WORK ITEM = Look below for the line containing "less VASP |"; from there through the line containing "0.066 | 0.0000 |", both lines included, please set down each line exactly and nothing else.

LISTED ENTRIES =
--

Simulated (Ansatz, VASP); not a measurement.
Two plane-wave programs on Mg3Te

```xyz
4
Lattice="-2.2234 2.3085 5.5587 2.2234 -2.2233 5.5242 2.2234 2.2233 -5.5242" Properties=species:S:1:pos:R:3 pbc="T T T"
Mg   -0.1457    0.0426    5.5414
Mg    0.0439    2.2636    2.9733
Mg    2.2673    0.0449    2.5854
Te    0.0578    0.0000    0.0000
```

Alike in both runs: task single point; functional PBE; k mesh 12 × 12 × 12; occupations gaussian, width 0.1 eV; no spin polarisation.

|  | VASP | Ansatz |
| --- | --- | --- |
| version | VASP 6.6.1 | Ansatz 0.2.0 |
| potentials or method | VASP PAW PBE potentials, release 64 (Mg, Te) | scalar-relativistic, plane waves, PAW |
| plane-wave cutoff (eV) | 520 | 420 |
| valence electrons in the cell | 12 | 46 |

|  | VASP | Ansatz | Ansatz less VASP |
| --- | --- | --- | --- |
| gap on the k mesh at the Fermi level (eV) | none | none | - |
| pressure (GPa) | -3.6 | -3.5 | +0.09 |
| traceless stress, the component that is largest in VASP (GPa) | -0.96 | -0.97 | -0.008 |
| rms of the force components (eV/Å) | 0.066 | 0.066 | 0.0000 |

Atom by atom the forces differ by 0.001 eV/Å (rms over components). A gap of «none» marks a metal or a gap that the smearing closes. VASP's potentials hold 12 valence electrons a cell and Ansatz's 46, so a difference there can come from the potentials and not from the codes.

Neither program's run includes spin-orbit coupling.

--

WORKED SOLUTION =
|  | VASP | Ansatz | Ansatz less VASP |
| --- | --- | --- | --- |
| gap on the k mesh at the Fermi level (eV) | none | none | - |
| pressure (GPa) | -3.6 | -3.5 | +0.09 |
| traceless stress, the component that is largest in VASP (GPa) | -0.96 | -0.97 | -0.008 |
| rms of the force components (eV/Å) | 0.066 | 0.066 | 0.0000 |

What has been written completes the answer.